Exercise:
The task here is to set down every line of the listing exactly.

Entries supplied:
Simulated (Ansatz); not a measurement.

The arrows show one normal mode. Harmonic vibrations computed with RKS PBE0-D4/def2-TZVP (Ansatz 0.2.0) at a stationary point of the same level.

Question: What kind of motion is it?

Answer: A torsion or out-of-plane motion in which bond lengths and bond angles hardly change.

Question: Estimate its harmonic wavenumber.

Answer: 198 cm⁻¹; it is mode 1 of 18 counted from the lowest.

Task output:
Simulated (Ansatz); not a measurement.

The arrows show one normal mode. Harmonic vibrations computed with RKS PBE0-D4/def2-TZVP (Ansatz 0.2.0) at a stationary point of the same level.

Question: What kind of motion is it?

Answer: A torsion or out-of-plane motion in which bond lengths and bond angles hardly change.

Question: Estimate its harmonic wavenumber.

Answer: 198 cm⁻¹; it is mode 1 of 18 counted from the lowest.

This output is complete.